WORK INSTRUCTION
In full and without deviation, write out the entries that follow.

DATA FOR ANALYSIS
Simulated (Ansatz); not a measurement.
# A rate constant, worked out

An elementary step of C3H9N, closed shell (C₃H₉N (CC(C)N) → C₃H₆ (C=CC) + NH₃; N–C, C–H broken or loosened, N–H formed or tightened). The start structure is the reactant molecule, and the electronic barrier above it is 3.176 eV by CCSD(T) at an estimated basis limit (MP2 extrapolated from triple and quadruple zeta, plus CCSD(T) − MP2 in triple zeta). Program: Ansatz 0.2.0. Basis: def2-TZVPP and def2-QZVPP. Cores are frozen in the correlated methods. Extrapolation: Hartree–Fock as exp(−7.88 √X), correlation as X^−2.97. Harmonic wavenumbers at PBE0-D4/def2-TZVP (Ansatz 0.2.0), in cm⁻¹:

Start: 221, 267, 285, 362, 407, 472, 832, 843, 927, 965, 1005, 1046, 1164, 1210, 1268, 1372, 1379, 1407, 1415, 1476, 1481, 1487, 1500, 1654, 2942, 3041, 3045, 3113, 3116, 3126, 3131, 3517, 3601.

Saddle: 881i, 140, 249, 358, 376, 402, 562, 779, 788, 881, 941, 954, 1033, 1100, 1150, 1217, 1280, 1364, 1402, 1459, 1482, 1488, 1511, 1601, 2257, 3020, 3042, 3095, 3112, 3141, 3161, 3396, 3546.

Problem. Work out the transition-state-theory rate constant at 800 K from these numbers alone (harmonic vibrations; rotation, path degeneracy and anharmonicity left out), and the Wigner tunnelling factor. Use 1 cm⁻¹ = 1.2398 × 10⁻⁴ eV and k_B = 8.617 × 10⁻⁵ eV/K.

EXPECTED ANSWER
Simulated (Ansatz); not a measurement.
# A rate constant, worked out

An elementary step of C3H9N, closed shell (C₃H₉N (CC(C)N) → C₃H₆ (C=CC) + NH₃; N–C, C–H broken or loosened, N–H formed or tightened). The start structure is the reactant molecule, and the electronic barrier above it is 3.176 eV by CCSD(T) at an estimated basis limit (MP2 extrapolated from triple and quadruple zeta, plus CCSD(T) − MP2 in triple zeta). Program: Ansatz 0.2.0. Basis: def2-TZVPP and def2-QZVPP. Cores are frozen in the correlated methods. Extrapolation: Hartree–Fock as exp(−7.88 √X), correlation as X^−2.97. Harmonic wavenumbers at PBE0-D4/def2-TZVP (Ansatz 0.2.0), in cm⁻¹:

Start: 221, 267, 285, 362, 407, 472, 832, 843, 927, 965, 1005, 1046, 1164, 1210, 1268, 1372, 1379, 1407, 1415, 1476, 1481, 1487, 1500, 1654, 2942, 3041, 3045, 3113, 3116, 3126, 3131, 3517, 3601.

Saddle: 881i, 140, 249, 358, 376, 402, 562, 779, 788, 881, 941, 954, 1033, 1100, 1150, 1217, 1280, 1364, 1402, 1459, 1482, 1488, 1511, 1601, 2257, 3020, 3042, 3095, 3112, 3141, 3161, 3396, 3546.

Problem. Work out the transition-state-theory rate constant at 800 K from these numbers alone (harmonic vibrations; rotation, path degeneracy and anharmonicity left out), and the Wigner tunnelling factor. Use 1 cm⁻¹ = 1.2398 × 10⁻⁴ eV and k_B = 8.617 × 10⁻⁵ eV/K.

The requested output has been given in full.